○ ○ ○ ○ ○

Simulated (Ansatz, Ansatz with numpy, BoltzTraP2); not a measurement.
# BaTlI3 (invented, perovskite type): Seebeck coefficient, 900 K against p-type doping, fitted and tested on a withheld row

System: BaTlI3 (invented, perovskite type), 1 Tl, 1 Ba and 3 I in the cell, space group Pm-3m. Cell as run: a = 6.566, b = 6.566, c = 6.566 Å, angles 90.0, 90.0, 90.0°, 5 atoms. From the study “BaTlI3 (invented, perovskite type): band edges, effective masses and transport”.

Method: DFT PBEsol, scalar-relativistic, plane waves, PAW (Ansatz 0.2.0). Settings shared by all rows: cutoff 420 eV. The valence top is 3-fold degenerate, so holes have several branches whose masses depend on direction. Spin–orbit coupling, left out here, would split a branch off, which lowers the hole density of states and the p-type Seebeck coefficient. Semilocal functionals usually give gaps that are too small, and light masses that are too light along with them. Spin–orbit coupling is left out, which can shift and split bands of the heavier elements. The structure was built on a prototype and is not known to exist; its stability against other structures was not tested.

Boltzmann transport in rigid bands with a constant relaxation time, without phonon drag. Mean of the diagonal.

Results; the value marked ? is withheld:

○ ○ ○ ○ ○

§ **Work instruction**
The reply should hold only the lines from the beginning of the listing to the line with "Boltzmann transport in", both ends included, unchanged.

§ **Response**
Simulated (Ansatz, Ansatz with numpy, BoltzTraP2); not a measurement.
# BaTlI3 (invented, perovskite type): Seebeck coefficient, 900 K against p-type doping, fitted and tested on a withheld row

System: BaTlI3 (invented, perovskite type), 1 Tl, 1 Ba and 3 I in the cell, space group Pm-3m. Cell as run: a = 6.566, b = 6.566, c = 6.566 Å, angles 90.0, 90.0, 90.0°, 5 atoms. From the study “BaTlI3 (invented, perovskite type): band edges, effective masses and transport”.

Method: DFT PBEsol, scalar-relativistic, plane waves, PAW (Ansatz 0.2.0). Settings shared by all rows: cutoff 420 eV. The valence top is 3-fold degenerate, so holes have several branches whose masses depend on direction. Spin–orbit coupling, left out here, would split a branch off, which lowers the hole density of states and the p-type Seebeck coefficient. Semilocal functionals usually give gaps that are too small, and light masses that are too light along with them. Spin–orbit coupling is left out, which can shift and split bands of the heavier elements. The structure was built on a prototype and is not known to exist; its stability against other structures was not tested.

Boltzmann transport in rigid bands with a constant relaxation time, without phonon drag. Mean of the diagonal.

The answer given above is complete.